EXTRACTED RECORDS:
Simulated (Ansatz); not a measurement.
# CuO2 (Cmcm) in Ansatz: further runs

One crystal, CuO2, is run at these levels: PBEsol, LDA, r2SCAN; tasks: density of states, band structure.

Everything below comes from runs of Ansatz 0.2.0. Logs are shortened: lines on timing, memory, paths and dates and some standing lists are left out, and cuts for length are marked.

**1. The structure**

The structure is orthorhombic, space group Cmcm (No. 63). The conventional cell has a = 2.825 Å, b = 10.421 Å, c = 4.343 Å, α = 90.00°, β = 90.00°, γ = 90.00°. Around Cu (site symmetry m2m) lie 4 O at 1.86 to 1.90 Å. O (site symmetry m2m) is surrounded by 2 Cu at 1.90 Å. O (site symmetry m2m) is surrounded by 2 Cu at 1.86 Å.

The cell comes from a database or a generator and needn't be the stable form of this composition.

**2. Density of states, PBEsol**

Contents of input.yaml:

WORK TASK: Only the lines from the first line of the records through the line containing "of states, PBEsol**" should be repeated, exactly as they appear.

TASK ANSWER:
Simulated (Ansatz); not a measurement.
# CuO2 (Cmcm) in Ansatz: further runs

One crystal, CuO2, is run at these levels: PBEsol, LDA, r2SCAN; tasks: density of states, band structure.

Everything below comes from runs of Ansatz 0.2.0. Logs are shortened: lines on timing, memory, paths and dates and some standing lists are left out, and cuts for length are marked.

**1. The structure**

The structure is orthorhombic, space group Cmcm (No. 63). The conventional cell has a = 2.825 Å, b = 10.421 Å, c = 4.343 Å, α = 90.00°, β = 90.00°, γ = 90.00°. Around Cu (site symmetry m2m) lie 4 O at 1.86 to 1.90 Å. O (site symmetry m2m) is surrounded by 2 Cu at 1.90 Å. O (site symmetry m2m) is surrounded by 2 Cu at 1.86 Å.

The cell comes from a database or a generator and needn't be the stable form of this composition.

**2. Density of states, PBEsol**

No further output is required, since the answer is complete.